WORK REQUEST: Up to and including the line with "The base level", repeat every line of the listing exactly, beginning at the first.

- - -
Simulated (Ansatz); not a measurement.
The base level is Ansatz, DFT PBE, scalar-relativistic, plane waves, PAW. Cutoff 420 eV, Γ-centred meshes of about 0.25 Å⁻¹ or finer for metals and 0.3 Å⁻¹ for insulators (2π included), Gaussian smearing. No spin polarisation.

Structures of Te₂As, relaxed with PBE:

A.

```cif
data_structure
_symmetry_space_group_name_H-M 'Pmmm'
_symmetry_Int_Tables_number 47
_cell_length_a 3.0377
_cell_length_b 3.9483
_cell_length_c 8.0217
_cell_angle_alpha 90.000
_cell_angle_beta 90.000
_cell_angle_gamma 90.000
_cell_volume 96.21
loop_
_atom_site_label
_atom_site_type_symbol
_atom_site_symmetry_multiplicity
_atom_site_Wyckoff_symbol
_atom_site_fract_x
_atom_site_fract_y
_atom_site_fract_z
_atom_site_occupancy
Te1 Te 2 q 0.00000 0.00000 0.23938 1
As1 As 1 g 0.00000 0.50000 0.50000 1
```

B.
- - -

YOUR SOLUTION:
Simulated (Ansatz); not a measurement.
The base level is Ansatz, DFT PBE, scalar-relativistic, plane waves, PAW. Cutoff 420 eV, Γ-centred meshes of about 0.25 Å⁻¹ or finer for metals and 0.3 Å⁻¹ for insulators (2π included), Gaussian smearing. No spin polarisation.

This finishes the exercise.